RECORDED DATA –
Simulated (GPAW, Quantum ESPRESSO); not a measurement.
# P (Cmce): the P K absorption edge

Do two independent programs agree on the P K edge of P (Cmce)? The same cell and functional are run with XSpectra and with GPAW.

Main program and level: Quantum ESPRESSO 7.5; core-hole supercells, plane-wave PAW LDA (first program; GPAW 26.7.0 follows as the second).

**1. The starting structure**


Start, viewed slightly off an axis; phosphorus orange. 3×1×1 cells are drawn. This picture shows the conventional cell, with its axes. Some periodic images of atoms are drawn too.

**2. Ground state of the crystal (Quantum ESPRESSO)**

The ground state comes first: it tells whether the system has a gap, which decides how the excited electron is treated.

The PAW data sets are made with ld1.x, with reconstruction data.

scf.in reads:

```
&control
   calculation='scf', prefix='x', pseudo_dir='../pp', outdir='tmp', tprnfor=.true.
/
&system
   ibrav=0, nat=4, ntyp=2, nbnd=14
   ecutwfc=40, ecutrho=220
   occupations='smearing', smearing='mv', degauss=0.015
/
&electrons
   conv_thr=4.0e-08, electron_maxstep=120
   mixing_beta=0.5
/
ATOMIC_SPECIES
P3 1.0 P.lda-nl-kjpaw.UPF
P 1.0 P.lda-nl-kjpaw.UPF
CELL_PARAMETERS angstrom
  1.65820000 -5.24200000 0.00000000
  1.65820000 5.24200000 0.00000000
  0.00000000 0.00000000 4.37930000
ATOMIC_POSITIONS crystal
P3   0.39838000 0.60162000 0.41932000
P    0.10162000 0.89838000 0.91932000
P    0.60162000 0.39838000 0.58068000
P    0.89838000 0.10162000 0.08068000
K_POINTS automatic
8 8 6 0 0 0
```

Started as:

ACTIVITY – Would you copy, unchanged, the stretch of the records above that begins at the line containing "Main program and" and ends at the line containing "crystal (Quantum ESPRESSO)**", and only that?

WRITTEN SOLUTION –
Main program and level: Quantum ESPRESSO 7.5; core-hole supercells, plane-wave PAW LDA (first program; GPAW 26.7.0 follows as the second).

**1. The starting structure**


Start, viewed slightly off an axis; phosphorus orange. 3×1×1 cells are drawn. This picture shows the conventional cell, with its axes. Some periodic images of atoms are drawn too.

**2. Ground state of the crystal (Quantum ESPRESSO)**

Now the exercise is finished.